• [Assigned task]:
Set down all of the data again, character for character.

───── Dataset records ─────

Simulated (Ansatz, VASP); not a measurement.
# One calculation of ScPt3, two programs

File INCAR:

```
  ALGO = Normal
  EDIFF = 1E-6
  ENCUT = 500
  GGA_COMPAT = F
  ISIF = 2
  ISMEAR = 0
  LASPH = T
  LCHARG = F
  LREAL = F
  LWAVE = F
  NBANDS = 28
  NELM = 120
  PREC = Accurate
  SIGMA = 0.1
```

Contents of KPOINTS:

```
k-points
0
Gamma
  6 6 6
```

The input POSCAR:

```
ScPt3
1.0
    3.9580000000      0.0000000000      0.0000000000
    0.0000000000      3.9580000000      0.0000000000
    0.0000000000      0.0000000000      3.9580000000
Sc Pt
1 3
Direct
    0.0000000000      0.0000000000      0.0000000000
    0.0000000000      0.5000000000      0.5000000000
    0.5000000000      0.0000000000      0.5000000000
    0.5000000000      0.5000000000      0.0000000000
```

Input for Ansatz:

─────

• [Worked solution]:
Simulated (Ansatz, VASP); not a measurement.
# One calculation of ScPt3, two programs

File INCAR:

```
  ALGO = Normal
  EDIFF = 1E-6
  ENCUT = 500
  GGA_COMPAT = F
  ISIF = 2
  ISMEAR = 0
  LASPH = T
  LCHARG = F
  LREAL = F
  LWAVE = F
  NBANDS = 28
  NELM = 120
  PREC = Accurate
  SIGMA = 0.1
```

Contents of KPOINTS:

```
k-points
0
Gamma
  6 6 6
```

The input POSCAR:

```
ScPt3
1.0
    3.9580000000      0.0000000000      0.0000000000
    0.0000000000      3.9580000000      0.0000000000
    0.0000000000      0.0000000000      3.9580000000
Sc Pt
1 3
Direct
    0.0000000000      0.0000000000      0.0000000000
    0.0000000000      0.5000000000      0.5000000000
    0.5000000000      0.0000000000      0.5000000000
    0.5000000000      0.5000000000      0.0000000000
```

Input for Ansatz:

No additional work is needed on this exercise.